**PROVIDED RECORDS**.
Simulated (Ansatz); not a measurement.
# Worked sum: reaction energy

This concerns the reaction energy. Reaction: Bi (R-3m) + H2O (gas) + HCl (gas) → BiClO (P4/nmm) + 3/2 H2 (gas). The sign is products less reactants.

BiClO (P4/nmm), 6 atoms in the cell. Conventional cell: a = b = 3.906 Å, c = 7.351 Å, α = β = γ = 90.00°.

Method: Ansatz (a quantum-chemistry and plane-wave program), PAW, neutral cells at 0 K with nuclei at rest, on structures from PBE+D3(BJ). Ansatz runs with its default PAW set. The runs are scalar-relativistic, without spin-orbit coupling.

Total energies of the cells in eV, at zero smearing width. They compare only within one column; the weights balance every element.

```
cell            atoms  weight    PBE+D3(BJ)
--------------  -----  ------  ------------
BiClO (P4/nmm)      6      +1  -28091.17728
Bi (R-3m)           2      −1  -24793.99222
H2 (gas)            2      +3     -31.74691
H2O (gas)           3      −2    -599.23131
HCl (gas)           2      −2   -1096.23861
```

**ACTIVITY**.
Output the entire data exactly, line for line.

**ANSWER AREA**.
Simulated (Ansatz); not a measurement.
# Worked sum: reaction energy

This concerns the reaction energy. Reaction: Bi (R-3m) + H2O (gas) + HCl (gas) → BiClO (P4/nmm) + 3/2 H2 (gas). The sign is products less reactants.

BiClO (P4/nmm), 6 atoms in the cell. Conventional cell: a = b = 3.906 Å, c = 7.351 Å, α = β = γ = 90.00°.

Method: Ansatz (a quantum-chemistry and plane-wave program), PAW, neutral cells at 0 K with nuclei at rest, on structures from PBE+D3(BJ). Ansatz runs with its default PAW set. The runs are scalar-relativistic, without spin-orbit coupling.

Total energies of the cells in eV, at zero smearing width. They compare only within one column; the weights balance every element.

```
cell            atoms  weight    PBE+D3(BJ)
--------------  -----  ------  ------------
BiClO (P4/nmm)      6      +1  -28091.17728
Bi (R-3m)           2      −1  -24793.99222
H2 (gas)            2      +3     -31.74691
H2O (gas)           3      −2    -599.23131
HCl (gas)           2      −2   -1096.23861
```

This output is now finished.